※
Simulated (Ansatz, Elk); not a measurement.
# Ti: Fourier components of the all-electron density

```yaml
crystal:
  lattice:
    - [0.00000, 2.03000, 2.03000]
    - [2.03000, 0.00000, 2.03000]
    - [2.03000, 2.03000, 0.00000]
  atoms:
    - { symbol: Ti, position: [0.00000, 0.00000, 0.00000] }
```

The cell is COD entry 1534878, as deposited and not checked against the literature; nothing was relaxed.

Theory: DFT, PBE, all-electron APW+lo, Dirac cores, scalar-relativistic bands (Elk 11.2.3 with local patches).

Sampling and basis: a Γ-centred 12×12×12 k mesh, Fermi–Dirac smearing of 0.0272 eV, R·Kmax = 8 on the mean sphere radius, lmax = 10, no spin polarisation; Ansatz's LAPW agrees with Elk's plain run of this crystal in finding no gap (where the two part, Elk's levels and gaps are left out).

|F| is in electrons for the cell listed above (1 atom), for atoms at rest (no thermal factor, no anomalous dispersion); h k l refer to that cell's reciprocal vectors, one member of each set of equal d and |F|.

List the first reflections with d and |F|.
※

## Brief
Please print the lines from the start of the records up to and including the line with "The cell is", copying each one exactly and leaving out the rest.

## Exercise solution
Simulated (Ansatz, Elk); not a measurement.
# Ti: Fourier components of the all-electron density

```yaml
crystal:
  lattice:
    - [0.00000, 2.03000, 2.03000]
    - [2.03000, 0.00000, 2.03000]
    - [2.03000, 2.03000, 0.00000]
  atoms:
    - { symbol: Ti, position: [0.00000, 0.00000, 0.00000] }
```

The cell is COD entry 1534878, as deposited and not checked against the literature; nothing was relaxed.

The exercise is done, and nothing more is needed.